*** Records provided Section Begins ***
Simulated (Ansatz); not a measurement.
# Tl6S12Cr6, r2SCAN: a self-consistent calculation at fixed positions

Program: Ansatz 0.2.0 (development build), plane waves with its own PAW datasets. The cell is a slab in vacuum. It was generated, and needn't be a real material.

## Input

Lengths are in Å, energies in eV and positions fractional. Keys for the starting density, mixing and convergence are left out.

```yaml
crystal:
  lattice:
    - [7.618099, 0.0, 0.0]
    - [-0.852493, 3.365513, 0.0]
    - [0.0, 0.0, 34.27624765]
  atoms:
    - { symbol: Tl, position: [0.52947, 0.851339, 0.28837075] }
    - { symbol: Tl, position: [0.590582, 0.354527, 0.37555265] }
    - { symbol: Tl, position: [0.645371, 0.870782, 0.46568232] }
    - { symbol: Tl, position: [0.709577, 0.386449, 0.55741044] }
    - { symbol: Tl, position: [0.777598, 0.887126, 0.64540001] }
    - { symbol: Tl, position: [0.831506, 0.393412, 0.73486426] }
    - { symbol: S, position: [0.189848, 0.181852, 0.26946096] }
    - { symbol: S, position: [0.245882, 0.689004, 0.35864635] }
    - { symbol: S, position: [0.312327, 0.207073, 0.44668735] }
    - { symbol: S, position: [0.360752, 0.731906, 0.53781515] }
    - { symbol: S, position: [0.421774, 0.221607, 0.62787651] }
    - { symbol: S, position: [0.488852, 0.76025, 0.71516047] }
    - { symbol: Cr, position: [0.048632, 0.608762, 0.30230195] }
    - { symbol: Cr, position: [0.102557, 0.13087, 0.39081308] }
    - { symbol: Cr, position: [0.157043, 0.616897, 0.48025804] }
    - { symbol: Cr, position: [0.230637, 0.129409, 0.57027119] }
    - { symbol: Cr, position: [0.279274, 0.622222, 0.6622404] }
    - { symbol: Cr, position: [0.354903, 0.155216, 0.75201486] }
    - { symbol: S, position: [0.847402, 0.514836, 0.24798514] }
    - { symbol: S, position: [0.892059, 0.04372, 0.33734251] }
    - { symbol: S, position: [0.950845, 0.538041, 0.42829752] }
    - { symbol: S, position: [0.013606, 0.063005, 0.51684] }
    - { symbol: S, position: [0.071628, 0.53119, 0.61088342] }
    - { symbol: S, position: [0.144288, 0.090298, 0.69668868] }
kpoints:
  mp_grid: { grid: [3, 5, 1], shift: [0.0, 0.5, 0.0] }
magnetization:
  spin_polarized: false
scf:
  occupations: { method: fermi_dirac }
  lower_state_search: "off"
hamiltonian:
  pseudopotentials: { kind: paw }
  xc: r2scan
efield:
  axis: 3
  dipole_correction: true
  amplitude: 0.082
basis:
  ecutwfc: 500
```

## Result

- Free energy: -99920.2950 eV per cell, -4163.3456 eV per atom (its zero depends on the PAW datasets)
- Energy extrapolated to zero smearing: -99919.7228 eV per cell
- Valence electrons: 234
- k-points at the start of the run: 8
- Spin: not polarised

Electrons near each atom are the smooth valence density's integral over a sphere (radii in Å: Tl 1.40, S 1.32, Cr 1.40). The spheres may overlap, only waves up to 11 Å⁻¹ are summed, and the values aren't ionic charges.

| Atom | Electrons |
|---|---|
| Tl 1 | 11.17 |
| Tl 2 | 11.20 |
*** Records provided Section Ends ***

Please return only the lines above, starting at the line that has "- Spin: not polarised" and ending at the line that has "1 | 11.17 |", keeping both and leaving each one unchanged.

▶ Exercise output:
- Spin: not polarised

Electrons near each atom are the smooth valence density's integral over a sphere (radii in Å: Tl 1.40, S 1.32, Cr 1.40). The spheres may overlap, only waves up to 11 Å⁻¹ are summed, and the values aren't ionic charges.

| Atom | Electrons |
|---|---|
| Tl 1 | 11.17 |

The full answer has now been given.